· · · · ·

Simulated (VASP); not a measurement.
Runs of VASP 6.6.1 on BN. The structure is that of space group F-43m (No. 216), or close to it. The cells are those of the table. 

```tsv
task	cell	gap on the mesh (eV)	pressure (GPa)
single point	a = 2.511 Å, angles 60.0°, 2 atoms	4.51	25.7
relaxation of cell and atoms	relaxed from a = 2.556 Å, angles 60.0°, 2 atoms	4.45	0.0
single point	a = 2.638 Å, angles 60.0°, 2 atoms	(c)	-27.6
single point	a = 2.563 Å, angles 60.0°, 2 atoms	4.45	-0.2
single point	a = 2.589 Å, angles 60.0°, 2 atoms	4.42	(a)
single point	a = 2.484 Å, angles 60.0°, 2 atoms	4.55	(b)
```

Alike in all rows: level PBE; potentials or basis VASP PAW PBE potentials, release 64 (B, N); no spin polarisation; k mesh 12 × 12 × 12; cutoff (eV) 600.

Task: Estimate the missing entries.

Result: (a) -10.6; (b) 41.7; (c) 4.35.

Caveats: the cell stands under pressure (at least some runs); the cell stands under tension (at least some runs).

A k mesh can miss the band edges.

· · · · ·

ACTION ITEM:
Repeat what the records above say. Use their exact words.

RESPONSE BOX:
Simulated (VASP); not a measurement.
Runs of VASP 6.6.1 on BN. The structure is that of space group F-43m (No. 216), or close to it. The cells are those of the table. 

```tsv
task	cell	gap on the mesh (eV)	pressure (GPa)
single point	a = 2.511 Å, angles 60.0°, 2 atoms	4.51	25.7
relaxation of cell and atoms	relaxed from a = 2.556 Å, angles 60.0°, 2 atoms	4.45	0.0
single point	a = 2.638 Å, angles 60.0°, 2 atoms	(c)	-27.6
single point	a = 2.563 Å, angles 60.0°, 2 atoms	4.45	-0.2
single point	a = 2.589 Å, angles 60.0°, 2 atoms	4.42	(a)
single point	a = 2.484 Å, angles 60.0°, 2 atoms	4.55	(b)
```

Alike in all rows: level PBE; potentials or basis VASP PAW PBE potentials, release 64 (B, N); no spin polarisation; k mesh 12 × 12 × 12; cutoff (eV) 600.

Task: Estimate the missing entries.

Result: (a) -10.6; (b) 41.7; (c) 4.35.

Caveats: the cell stands under pressure (at least some runs); the cell stands under tension (at least some runs).

A k mesh can miss the band edges.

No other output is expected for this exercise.